- Data to examine:
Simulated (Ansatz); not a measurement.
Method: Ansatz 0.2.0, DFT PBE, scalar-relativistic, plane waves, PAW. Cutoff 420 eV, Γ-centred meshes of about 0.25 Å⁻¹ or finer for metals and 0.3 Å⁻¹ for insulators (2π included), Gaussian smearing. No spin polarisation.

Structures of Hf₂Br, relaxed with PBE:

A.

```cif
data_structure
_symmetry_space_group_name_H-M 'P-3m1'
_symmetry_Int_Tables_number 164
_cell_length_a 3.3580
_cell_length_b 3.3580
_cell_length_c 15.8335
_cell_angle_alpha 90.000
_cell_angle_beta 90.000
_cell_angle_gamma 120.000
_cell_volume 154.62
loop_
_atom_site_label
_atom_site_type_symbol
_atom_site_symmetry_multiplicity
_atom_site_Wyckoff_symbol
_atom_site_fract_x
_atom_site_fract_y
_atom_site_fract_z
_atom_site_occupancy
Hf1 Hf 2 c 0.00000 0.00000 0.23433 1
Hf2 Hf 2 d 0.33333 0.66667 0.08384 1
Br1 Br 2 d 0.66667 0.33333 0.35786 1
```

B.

- Work item: Set down each line exactly as it appears, starting at the top of the data and ending at the line containing "Method: Ansatz 0.2.0, DFT", and include no other lines.

- Response area:
Simulated (Ansatz); not a measurement.
Method: Ansatz 0.2.0, DFT PBE, scalar-relativistic, plane waves, PAW. Cutoff 420 eV, Γ-centred meshes of about 0.25 Å⁻¹ or finer for metals and 0.3 Å⁻¹ for insulators (2π included), Gaussian smearing. No spin polarisation.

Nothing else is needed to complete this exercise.